## Task item:
Copy out every line of the data that follows, exactly.

## Dataset records:
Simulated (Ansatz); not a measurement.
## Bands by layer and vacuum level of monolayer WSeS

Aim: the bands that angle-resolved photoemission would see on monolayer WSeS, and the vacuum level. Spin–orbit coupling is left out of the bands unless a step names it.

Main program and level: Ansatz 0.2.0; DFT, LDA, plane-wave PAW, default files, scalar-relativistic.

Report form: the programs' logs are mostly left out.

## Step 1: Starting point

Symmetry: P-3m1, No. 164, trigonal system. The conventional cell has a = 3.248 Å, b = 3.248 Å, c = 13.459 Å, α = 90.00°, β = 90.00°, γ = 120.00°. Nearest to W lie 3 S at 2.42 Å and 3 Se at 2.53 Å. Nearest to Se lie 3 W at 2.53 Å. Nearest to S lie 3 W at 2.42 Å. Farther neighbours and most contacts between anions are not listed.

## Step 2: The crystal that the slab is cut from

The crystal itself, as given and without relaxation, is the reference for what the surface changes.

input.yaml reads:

## Your solution:
Simulated (Ansatz); not a measurement.
## Bands by layer and vacuum level of monolayer WSeS

Aim: the bands that angle-resolved photoemission would see on monolayer WSeS, and the vacuum level. Spin–orbit coupling is left out of the bands unless a step names it.

Main program and level: Ansatz 0.2.0; DFT, LDA, plane-wave PAW, default files, scalar-relativistic.

Report form: the programs' logs are mostly left out.

## Step 1: Starting point

Symmetry: P-3m1, No. 164, trigonal system. The conventional cell has a = 3.248 Å, b = 3.248 Å, c = 13.459 Å, α = 90.00°, β = 90.00°, γ = 120.00°. Nearest to W lie 3 S at 2.42 Å and 3 Se at 2.53 Å. Nearest to Se lie 3 W at 2.53 Å. Nearest to S lie 3 W at 2.42 Å. Farther neighbours and most contacts between anions are not listed.

## Step 2: The crystal that the slab is cut from

The crystal itself, as given and without relaxation, is the reference for what the surface changes.

input.yaml reads:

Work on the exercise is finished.